(Data shown)
• • • •

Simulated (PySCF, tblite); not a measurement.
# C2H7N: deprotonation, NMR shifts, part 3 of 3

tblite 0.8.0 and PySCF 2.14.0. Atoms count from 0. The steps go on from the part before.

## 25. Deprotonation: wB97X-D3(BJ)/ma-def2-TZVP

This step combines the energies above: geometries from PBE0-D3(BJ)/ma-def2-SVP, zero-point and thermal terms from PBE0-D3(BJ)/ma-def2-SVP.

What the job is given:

• • • •

Word for word, repeat every entry listed above.

Simulated (PySCF, tblite); not a measurement.
# C2H7N: deprotonation, NMR shifts, part 3 of 3

tblite 0.8.0 and PySCF 2.14.0. Atoms count from 0. The steps go on from the part before.

## 25. Deprotonation: wB97X-D3(BJ)/ma-def2-TZVP

This step combines the energies above: geometries from PBE0-D3(BJ)/ma-def2-SVP, zero-point and thermal terms from PBE0-D3(BJ)/ma-def2-SVP.

What the job is given:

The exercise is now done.